> _Required action_: Given the listing below, write out exactly the lines starting with the line that has "2.790 | 2.882 |" and going on through the line that has "-10.993 | -10.912 |", both kept.

> _Given information_:
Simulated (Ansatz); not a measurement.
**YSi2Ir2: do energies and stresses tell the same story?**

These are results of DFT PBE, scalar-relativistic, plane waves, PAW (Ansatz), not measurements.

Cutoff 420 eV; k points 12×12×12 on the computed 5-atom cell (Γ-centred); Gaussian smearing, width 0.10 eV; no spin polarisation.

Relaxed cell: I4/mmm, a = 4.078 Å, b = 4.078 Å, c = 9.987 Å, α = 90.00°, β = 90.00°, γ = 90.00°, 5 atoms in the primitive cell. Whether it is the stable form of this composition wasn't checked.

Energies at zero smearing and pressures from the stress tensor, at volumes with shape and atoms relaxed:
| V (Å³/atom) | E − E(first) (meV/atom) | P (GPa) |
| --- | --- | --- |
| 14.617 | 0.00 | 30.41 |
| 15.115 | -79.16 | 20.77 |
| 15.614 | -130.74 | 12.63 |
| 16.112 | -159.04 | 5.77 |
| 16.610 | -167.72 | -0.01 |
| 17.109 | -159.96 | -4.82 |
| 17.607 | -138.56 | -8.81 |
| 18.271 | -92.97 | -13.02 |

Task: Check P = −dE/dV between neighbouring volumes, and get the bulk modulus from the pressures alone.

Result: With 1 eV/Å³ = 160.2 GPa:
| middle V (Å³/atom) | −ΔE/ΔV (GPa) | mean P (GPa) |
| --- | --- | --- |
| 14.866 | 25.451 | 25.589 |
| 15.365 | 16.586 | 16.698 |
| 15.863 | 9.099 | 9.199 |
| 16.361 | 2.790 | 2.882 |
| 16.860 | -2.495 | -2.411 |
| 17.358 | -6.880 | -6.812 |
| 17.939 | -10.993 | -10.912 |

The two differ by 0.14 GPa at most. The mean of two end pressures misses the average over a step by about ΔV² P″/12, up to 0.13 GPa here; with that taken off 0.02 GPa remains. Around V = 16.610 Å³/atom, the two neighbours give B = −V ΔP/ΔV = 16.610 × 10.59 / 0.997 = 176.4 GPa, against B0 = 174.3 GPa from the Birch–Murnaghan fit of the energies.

> _Written solution_:
| 16.361 | 2.790 | 2.882 |
| 16.860 | -2.495 | -2.411 |
| 17.358 | -6.880 | -6.812 |
| 17.939 | -10.993 | -10.912 |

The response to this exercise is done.